WORK ORDER
Repeat every entry in the listing below, exactly.

PROVIDED INFORMATION
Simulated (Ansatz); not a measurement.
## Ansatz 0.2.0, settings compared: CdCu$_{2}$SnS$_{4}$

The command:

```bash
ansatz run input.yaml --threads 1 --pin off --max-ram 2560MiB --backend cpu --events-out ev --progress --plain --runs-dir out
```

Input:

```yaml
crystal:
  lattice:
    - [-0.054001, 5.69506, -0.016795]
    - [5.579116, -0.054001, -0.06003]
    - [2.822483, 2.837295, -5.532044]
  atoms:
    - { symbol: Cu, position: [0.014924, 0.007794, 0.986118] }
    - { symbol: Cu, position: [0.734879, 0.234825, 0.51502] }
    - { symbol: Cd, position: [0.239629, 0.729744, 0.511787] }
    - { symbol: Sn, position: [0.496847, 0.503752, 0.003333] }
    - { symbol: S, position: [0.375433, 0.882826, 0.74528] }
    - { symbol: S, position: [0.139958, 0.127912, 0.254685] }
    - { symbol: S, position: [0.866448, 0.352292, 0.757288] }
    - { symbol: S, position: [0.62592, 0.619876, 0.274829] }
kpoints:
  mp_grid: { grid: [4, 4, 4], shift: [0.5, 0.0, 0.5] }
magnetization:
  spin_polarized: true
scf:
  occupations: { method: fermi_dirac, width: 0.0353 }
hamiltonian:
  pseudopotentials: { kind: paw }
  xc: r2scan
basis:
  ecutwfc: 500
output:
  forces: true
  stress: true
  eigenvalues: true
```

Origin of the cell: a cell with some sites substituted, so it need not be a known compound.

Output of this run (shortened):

RESPONSE AREA
Simulated (Ansatz); not a measurement.
## Ansatz 0.2.0, settings compared: CdCu$_{2}$SnS$_{4}$

The command:

```bash
ansatz run input.yaml --threads 1 --pin off --max-ram 2560MiB --backend cpu --events-out ev --progress --plain --runs-dir out
```

Input:

```yaml
crystal:
  lattice:
    - [-0.054001, 5.69506, -0.016795]
    - [5.579116, -0.054001, -0.06003]
    - [2.822483, 2.837295, -5.532044]
  atoms:
    - { symbol: Cu, position: [0.014924, 0.007794, 0.986118] }
    - { symbol: Cu, position: [0.734879, 0.234825, 0.51502] }
    - { symbol: Cd, position: [0.239629, 0.729744, 0.511787] }
    - { symbol: Sn, position: [0.496847, 0.503752, 0.003333] }
    - { symbol: S, position: [0.375433, 0.882826, 0.74528] }
    - { symbol: S, position: [0.139958, 0.127912, 0.254685] }
    - { symbol: S, position: [0.866448, 0.352292, 0.757288] }
    - { symbol: S, position: [0.62592, 0.619876, 0.274829] }
kpoints:
  mp_grid: { grid: [4, 4, 4], shift: [0.5, 0.0, 0.5] }
magnetization:
  spin_polarized: true
scf:
  occupations: { method: fermi_dirac, width: 0.0353 }
hamiltonian:
  pseudopotentials: { kind: paw }
  xc: r2scan
basis:
  ecutwfc: 500
output:
  forces: true
  stress: true
  eigenvalues: true
```

Origin of the cell: a cell with some sites substituted, so it need not be a known compound.

Output of this run (shortened):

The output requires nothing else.